Supplied entries>

----------------------------------------

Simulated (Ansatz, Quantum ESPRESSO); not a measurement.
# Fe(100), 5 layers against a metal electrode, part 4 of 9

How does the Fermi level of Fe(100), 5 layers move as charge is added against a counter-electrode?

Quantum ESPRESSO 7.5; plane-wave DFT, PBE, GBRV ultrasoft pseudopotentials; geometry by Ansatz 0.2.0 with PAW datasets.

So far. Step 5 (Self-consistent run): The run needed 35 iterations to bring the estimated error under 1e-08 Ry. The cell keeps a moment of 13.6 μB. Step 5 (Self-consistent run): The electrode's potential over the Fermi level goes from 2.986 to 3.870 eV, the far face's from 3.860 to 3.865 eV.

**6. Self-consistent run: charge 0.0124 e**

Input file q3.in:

----------------------------------------

Work order> Retype each record in full, please.

Exercise solution>
Simulated (Ansatz, Quantum ESPRESSO); not a measurement.
# Fe(100), 5 layers against a metal electrode, part 4 of 9

How does the Fermi level of Fe(100), 5 layers move as charge is added against a counter-electrode?

Quantum ESPRESSO 7.5; plane-wave DFT, PBE, GBRV ultrasoft pseudopotentials; geometry by Ansatz 0.2.0 with PAW datasets.

So far. Step 5 (Self-consistent run): The run needed 35 iterations to bring the estimated error under 1e-08 Ry. The cell keeps a moment of 13.6 μB. Step 5 (Self-consistent run): The electrode's potential over the Fermi level goes from 2.986 to 3.870 eV, the far face's from 3.860 to 3.865 eV.

**6. Self-consistent run: charge 0.0124 e**

Input file q3.in:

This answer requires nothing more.